• Data extracts:
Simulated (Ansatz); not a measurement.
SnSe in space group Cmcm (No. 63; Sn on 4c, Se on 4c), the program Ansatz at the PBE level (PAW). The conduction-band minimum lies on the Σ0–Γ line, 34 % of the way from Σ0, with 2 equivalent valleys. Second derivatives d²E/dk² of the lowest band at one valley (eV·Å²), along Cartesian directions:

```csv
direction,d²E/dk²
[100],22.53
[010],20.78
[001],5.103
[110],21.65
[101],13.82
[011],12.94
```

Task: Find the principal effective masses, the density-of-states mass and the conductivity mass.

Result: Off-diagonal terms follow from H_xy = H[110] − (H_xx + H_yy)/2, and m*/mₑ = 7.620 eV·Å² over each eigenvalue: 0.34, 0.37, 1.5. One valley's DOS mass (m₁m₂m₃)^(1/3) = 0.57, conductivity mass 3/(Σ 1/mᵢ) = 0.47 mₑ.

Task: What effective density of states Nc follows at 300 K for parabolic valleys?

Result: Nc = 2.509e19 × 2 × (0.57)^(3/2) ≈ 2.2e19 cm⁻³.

• Task item: Would you restate each of the entries word for word?

• Task response:
Simulated (Ansatz); not a measurement.
SnSe in space group Cmcm (No. 63; Sn on 4c, Se on 4c), the program Ansatz at the PBE level (PAW). The conduction-band minimum lies on the Σ0–Γ line, 34 % of the way from Σ0, with 2 equivalent valleys. Second derivatives d²E/dk² of the lowest band at one valley (eV·Å²), along Cartesian directions:

```csv
direction,d²E/dk²
[100],22.53
[010],20.78
[001],5.103
[110],21.65
[101],13.82
[011],12.94
```

Task: Find the principal effective masses, the density-of-states mass and the conductivity mass.

Result: Off-diagonal terms follow from H_xy = H[110] − (H_xx + H_yy)/2, and m*/mₑ = 7.620 eV·Å² over each eigenvalue: 0.34, 0.37, 1.5. One valley's DOS mass (m₁m₂m₃)^(1/3) = 0.57, conductivity mass 3/(Σ 1/mᵢ) = 0.47 mₑ.

Task: What effective density of states Nc follows at 300 K for parabolic valleys?

Result: Nc = 2.509e19 × 2 × (0.57)^(3/2) ≈ 2.2e19 cm⁻³.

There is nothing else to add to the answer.